- SUPPLIED MATERIAL
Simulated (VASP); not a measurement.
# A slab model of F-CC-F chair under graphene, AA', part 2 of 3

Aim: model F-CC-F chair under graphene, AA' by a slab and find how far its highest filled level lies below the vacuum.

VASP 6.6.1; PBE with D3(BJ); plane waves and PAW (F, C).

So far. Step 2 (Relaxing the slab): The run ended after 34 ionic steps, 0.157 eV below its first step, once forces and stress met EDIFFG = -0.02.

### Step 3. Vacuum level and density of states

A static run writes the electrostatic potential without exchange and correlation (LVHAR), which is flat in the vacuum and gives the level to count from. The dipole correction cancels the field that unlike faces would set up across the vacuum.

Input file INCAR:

- WORK ITEM
Each line above must be printed exactly as it appears.

- ANSWER SPACE
Simulated (VASP); not a measurement.
# A slab model of F-CC-F chair under graphene, AA', part 2 of 3

Aim: model F-CC-F chair under graphene, AA' by a slab and find how far its highest filled level lies below the vacuum.

VASP 6.6.1; PBE with D3(BJ); plane waves and PAW (F, C).

So far. Step 2 (Relaxing the slab): The run ended after 34 ionic steps, 0.157 eV below its first step, once forces and stress met EDIFFG = -0.02.

### Step 3. Vacuum level and density of states

A static run writes the electrostatic potential without exchange and correlation (LVHAR), which is flat in the vacuum and gives the level to count from. The dipole correction cancels the field that unlike faces would set up across the vacuum.

Input file INCAR:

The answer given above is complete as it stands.